*Brief*: Each line of the material below must be transcribed exactly.

*Data supplied*:
━━━━

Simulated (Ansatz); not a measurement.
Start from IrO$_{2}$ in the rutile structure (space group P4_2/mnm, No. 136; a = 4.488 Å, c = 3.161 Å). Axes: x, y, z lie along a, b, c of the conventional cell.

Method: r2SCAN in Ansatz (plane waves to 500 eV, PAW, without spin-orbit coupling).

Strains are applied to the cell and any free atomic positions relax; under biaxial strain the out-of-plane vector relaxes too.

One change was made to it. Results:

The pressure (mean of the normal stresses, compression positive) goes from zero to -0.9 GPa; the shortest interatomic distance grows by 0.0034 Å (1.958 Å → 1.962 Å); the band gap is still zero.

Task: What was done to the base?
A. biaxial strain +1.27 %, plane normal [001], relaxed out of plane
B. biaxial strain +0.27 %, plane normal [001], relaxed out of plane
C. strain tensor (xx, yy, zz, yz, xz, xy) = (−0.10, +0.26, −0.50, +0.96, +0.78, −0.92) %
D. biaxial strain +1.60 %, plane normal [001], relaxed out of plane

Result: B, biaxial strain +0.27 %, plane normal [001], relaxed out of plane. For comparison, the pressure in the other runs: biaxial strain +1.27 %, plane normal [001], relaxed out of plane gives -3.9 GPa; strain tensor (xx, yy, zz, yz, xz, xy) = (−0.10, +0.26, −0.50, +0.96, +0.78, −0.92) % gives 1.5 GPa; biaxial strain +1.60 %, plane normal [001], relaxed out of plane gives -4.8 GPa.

━━━━

*Response area*:
Simulated (Ansatz); not a measurement.
Start from IrO$_{2}$ in the rutile structure (space group P4_2/mnm, No. 136; a = 4.488 Å, c = 3.161 Å). Axes: x, y, z lie along a, b, c of the conventional cell.

Method: r2SCAN in Ansatz (plane waves to 500 eV, PAW, without spin-orbit coupling).

Strains are applied to the cell and any free atomic positions relax; under biaxial strain the out-of-plane vector relaxes too.

One change was made to it. Results:

The pressure (mean of the normal stresses, compression positive) goes from zero to -0.9 GPa; the shortest interatomic distance grows by 0.0034 Å (1.958 Å → 1.962 Å); the band gap is still zero.

Task: What was done to the base?
A. biaxial strain +1.27 %, plane normal [001], relaxed out of plane
B. biaxial strain +0.27 %, plane normal [001], relaxed out of plane
C. strain tensor (xx, yy, zz, yz, xz, xy) = (−0.10, +0.26, −0.50, +0.96, +0.78, −0.92) %
D. biaxial strain +1.60 %, plane normal [001], relaxed out of plane

Result: B, biaxial strain +0.27 %, plane normal [001], relaxed out of plane. For comparison, the pressure in the other runs: biaxial strain +1.27 %, plane normal [001], relaxed out of plane gives -3.9 GPa; strain tensor (xx, yy, zz, yz, xz, xy) = (−0.10, +0.26, −0.50, +0.96, +0.78, −0.92) % gives 1.5 GPa; biaxial strain +1.60 %, plane normal [001], relaxed out of plane gives -4.8 GPa.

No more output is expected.